Information =
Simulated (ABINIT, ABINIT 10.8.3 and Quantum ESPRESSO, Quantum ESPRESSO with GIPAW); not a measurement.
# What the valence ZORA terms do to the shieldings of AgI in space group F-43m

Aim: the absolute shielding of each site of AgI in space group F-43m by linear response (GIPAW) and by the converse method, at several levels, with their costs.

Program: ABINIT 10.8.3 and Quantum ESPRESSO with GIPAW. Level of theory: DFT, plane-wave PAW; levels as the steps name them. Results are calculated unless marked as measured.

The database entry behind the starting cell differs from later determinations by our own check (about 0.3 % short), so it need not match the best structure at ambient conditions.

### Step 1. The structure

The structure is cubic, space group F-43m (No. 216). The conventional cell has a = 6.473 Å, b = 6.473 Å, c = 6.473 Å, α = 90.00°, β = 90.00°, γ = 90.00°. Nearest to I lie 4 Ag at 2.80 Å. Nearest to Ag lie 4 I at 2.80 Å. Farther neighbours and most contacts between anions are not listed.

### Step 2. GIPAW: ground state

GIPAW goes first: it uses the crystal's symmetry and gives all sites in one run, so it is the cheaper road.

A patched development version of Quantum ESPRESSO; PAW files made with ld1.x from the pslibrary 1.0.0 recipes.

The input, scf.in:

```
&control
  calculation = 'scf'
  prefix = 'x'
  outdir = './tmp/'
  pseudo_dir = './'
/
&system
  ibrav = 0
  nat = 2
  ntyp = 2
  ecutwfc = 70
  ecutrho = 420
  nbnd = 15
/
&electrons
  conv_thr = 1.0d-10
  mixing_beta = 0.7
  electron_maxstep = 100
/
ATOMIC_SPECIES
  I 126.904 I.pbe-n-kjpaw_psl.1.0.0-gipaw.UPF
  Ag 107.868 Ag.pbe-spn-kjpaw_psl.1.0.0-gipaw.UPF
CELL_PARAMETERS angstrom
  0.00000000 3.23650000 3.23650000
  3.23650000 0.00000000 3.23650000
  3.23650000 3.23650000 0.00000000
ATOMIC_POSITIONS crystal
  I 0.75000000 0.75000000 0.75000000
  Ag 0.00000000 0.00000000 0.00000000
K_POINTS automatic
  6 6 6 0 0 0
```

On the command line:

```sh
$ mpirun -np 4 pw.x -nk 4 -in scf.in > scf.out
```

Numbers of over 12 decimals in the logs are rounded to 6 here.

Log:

Work item = Quote, with nothing altered, all lines from the start of the entries to the line that carries "### Step 2. GIPAW: ground state", inclusive.

Exercise output =
Simulated (ABINIT, ABINIT 10.8.3 and Quantum ESPRESSO, Quantum ESPRESSO with GIPAW); not a measurement.
# What the valence ZORA terms do to the shieldings of AgI in space group F-43m

Aim: the absolute shielding of each site of AgI in space group F-43m by linear response (GIPAW) and by the converse method, at several levels, with their costs.

Program: ABINIT 10.8.3 and Quantum ESPRESSO with GIPAW. Level of theory: DFT, plane-wave PAW; levels as the steps name them. Results are calculated unless marked as measured.

The database entry behind the starting cell differs from later determinations by our own check (about 0.3 % short), so it need not match the best structure at ambient conditions.

### Step 1. The structure

The structure is cubic, space group F-43m (No. 216). The conventional cell has a = 6.473 Å, b = 6.473 Å, c = 6.473 Å, α = 90.00°, β = 90.00°, γ = 90.00°. Nearest to I lie 4 Ag at 2.80 Å. Nearest to Ag lie 4 I at 2.80 Å. Farther neighbours and most contacts between anions are not listed.

### Step 2. GIPAW: ground state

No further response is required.